◆ EXERCISE ◆
Copy out the records again. Change nothing.

◆ ◆ ◆

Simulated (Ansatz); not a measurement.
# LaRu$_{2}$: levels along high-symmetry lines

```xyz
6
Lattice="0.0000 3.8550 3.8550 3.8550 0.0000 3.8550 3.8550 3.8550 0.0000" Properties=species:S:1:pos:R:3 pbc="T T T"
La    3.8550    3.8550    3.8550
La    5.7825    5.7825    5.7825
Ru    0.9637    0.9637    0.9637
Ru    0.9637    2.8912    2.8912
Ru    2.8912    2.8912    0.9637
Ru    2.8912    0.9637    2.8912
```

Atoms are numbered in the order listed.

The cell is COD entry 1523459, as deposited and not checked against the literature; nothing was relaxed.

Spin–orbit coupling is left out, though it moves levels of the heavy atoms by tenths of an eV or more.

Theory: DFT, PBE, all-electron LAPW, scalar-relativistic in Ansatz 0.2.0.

◆ ◆ ◆

◆ TASK OUTPUT ◆
Simulated (Ansatz); not a measurement.
# LaRu$_{2}$: levels along high-symmetry lines

```xyz
6
Lattice="0.0000 3.8550 3.8550 3.8550 0.0000 3.8550 3.8550 3.8550 0.0000" Properties=species:S:1:pos:R:3 pbc="T T T"
La    3.8550    3.8550    3.8550
La    5.7825    5.7825    5.7825
Ru    0.9637    0.9637    0.9637
Ru    0.9637    2.8912    2.8912
Ru    2.8912    2.8912    0.9637
Ru    2.8912    0.9637    2.8912
```

Atoms are numbered in the order listed.

The cell is COD entry 1523459, as deposited and not checked against the literature; nothing was relaxed.

Spin–orbit coupling is left out, though it moves levels of the heavy atoms by tenths of an eV or more.

Theory: DFT, PBE, all-electron LAPW, scalar-relativistic in Ansatz 0.2.0.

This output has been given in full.